_ _ _
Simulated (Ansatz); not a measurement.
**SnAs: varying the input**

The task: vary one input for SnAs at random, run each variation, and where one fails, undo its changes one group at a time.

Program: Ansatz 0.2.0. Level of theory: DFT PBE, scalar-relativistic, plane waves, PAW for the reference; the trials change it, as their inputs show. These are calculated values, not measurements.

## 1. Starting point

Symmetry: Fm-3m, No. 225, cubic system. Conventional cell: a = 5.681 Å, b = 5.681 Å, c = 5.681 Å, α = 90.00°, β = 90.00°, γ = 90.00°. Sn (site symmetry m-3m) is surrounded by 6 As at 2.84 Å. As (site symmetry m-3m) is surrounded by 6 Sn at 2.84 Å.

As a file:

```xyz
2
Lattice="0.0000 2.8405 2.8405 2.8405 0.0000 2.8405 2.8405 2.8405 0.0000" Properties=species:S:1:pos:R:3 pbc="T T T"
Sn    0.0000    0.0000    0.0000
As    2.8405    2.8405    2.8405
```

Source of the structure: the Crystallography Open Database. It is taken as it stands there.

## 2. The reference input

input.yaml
_ _ _

*Work order*:
Repeat the entries above exactly, beginning at their first line and ending with the line that contains "## 1. Starting point", with nothing added.

*Written response*:
Simulated (Ansatz); not a measurement.
**SnAs: varying the input**

The task: vary one input for SnAs at random, run each variation, and where one fails, undo its changes one group at a time.

Program: Ansatz 0.2.0. Level of theory: DFT PBE, scalar-relativistic, plane waves, PAW for the reference; the trials change it, as their inputs show. These are calculated values, not measurements.

## 1. Starting point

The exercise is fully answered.